(Task item): Each line from the start of the listing below through the line containing "## 1. The structure" should be reproduced exactly, with no others.

(Extracted records):
Start of Block
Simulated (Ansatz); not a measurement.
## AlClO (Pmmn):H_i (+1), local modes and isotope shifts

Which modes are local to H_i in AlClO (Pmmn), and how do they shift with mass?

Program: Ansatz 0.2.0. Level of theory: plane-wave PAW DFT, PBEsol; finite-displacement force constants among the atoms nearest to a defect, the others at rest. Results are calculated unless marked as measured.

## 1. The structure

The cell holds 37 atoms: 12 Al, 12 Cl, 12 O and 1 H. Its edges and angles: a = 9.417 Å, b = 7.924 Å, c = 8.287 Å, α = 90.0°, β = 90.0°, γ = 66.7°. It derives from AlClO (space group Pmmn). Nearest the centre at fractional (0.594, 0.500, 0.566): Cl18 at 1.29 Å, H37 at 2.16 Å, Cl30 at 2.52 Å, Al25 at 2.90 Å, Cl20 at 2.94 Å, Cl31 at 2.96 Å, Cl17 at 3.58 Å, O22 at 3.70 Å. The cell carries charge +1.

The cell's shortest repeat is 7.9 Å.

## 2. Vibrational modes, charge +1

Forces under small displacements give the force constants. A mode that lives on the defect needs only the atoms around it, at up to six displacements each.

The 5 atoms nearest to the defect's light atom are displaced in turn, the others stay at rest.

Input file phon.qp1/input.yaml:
End of Block

(Problem solution):
Simulated (Ansatz); not a measurement.
## AlClO (Pmmn):H_i (+1), local modes and isotope shifts

Which modes are local to H_i in AlClO (Pmmn), and how do they shift with mass?

Program: Ansatz 0.2.0. Level of theory: plane-wave PAW DFT, PBEsol; finite-displacement force constants among the atoms nearest to a defect, the others at rest. Results are calculated unless marked as measured.

## 1. The structure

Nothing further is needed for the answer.